• _Given entries_:
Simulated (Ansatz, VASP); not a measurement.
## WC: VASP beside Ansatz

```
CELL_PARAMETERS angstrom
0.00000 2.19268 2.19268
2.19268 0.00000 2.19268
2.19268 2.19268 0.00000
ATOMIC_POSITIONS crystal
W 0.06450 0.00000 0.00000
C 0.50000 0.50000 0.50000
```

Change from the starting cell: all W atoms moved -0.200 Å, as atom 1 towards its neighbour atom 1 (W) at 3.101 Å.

• _Assignment_: Write the data out once more, exactly as it was given.

• _Worked solution_:
Simulated (Ansatz, VASP); not a measurement.
## WC: VASP beside Ansatz

```
CELL_PARAMETERS angstrom
0.00000 2.19268 2.19268
2.19268 0.00000 2.19268
2.19268 2.19268 0.00000
ATOMIC_POSITIONS crystal
W 0.06450 0.00000 0.00000
C 0.50000 0.50000 0.50000
```

Change from the starting cell: all W atoms moved -0.200 Å, as atom 1 towards its neighbour atom 1 (W) at 3.101 Å.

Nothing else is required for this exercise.